- _Work instruction_: Give back exactly the lines that run from the beginning of the entries to the line containing "Method of the", both included, and nothing else.

- _Source data_:
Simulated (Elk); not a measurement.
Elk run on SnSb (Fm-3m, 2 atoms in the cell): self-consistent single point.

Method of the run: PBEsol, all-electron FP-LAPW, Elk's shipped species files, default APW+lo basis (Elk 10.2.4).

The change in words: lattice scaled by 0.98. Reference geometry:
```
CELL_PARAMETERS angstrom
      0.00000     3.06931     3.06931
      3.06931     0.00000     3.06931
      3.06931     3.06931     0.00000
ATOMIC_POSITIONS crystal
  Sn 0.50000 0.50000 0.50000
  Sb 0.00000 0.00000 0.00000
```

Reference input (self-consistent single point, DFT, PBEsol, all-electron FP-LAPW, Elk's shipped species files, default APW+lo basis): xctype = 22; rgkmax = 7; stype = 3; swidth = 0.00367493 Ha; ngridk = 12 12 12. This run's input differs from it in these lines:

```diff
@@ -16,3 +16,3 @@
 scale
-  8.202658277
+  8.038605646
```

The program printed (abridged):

- _Written answer_:
Simulated (Elk); not a measurement.
Elk run on SnSb (Fm-3m, 2 atoms in the cell): self-consistent single point.

Method of the run: PBEsol, all-electron FP-LAPW, Elk's shipped species files, default APW+lo basis (Elk 10.2.4).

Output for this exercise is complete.